*Required action*. For each line of the listing, output an exact copy.

_ _ _

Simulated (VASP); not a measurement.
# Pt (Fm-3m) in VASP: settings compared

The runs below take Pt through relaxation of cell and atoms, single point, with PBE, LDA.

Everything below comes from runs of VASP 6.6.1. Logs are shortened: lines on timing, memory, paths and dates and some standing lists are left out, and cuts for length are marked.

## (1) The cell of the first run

_ _ _

*Written solution*.
Simulated (VASP); not a measurement.
# Pt (Fm-3m) in VASP: settings compared

The runs below take Pt through relaxation of cell and atoms, single point, with PBE, LDA.

Everything below comes from runs of VASP 6.6.1. Logs are shortened: lines on timing, memory, paths and dates and some standing lists are left out, and cuts for length are marked.

## (1) The cell of the first run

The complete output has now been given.